• _Work task_:
Output a verbatim copy of the data, cut off after the line that contains "[110] and [111].".

• _Exercise data_:
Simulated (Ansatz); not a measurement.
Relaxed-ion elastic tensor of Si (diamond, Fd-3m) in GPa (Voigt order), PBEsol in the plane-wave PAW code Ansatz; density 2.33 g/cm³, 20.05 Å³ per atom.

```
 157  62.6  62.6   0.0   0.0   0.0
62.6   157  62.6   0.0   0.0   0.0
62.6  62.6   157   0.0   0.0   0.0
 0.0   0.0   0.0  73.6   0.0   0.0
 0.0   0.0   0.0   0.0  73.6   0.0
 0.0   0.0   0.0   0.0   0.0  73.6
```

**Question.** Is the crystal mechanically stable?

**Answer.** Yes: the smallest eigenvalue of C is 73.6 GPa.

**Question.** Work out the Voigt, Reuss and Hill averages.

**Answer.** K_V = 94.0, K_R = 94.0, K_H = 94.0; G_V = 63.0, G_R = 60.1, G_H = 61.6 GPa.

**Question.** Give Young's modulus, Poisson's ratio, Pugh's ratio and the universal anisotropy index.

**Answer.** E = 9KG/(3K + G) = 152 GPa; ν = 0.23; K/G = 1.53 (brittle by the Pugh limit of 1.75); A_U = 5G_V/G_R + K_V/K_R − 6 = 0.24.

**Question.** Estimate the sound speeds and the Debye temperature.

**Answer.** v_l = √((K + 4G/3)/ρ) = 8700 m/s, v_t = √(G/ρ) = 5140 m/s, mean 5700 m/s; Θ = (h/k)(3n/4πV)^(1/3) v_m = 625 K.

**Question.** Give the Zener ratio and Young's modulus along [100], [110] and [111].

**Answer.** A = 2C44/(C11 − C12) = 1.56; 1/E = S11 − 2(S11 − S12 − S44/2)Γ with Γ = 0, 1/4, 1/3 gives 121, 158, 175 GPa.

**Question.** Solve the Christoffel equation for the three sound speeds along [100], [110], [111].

• _Task answer_:
Simulated (Ansatz); not a measurement.
Relaxed-ion elastic tensor of Si (diamond, Fd-3m) in GPa (Voigt order), PBEsol in the plane-wave PAW code Ansatz; density 2.33 g/cm³, 20.05 Å³ per atom.

```
 157  62.6  62.6   0.0   0.0   0.0
62.6   157  62.6   0.0   0.0   0.0
62.6  62.6   157   0.0   0.0   0.0
 0.0   0.0   0.0  73.6   0.0   0.0
 0.0   0.0   0.0   0.0  73.6   0.0
 0.0   0.0   0.0   0.0   0.0  73.6
```

**Question.** Is the crystal mechanically stable?

**Answer.** Yes: the smallest eigenvalue of C is 73.6 GPa.

**Question.** Work out the Voigt, Reuss and Hill averages.

**Answer.** K_V = 94.0, K_R = 94.0, K_H = 94.0; G_V = 63.0, G_R = 60.1, G_H = 61.6 GPa.

**Question.** Give Young's modulus, Poisson's ratio, Pugh's ratio and the universal anisotropy index.

**Answer.** E = 9KG/(3K + G) = 152 GPa; ν = 0.23; K/G = 1.53 (brittle by the Pugh limit of 1.75); A_U = 5G_V/G_R + K_V/K_R − 6 = 0.24.

**Question.** Estimate the sound speeds and the Debye temperature.

**Answer.** v_l = √((K + 4G/3)/ρ) = 8700 m/s, v_t = √(G/ρ) = 5140 m/s, mean 5700 m/s; Θ = (h/k)(3n/4πV)^(1/3) v_m = 625 K.

**Question.** Give the Zener ratio and Young's modulus along [100], [110] and [111].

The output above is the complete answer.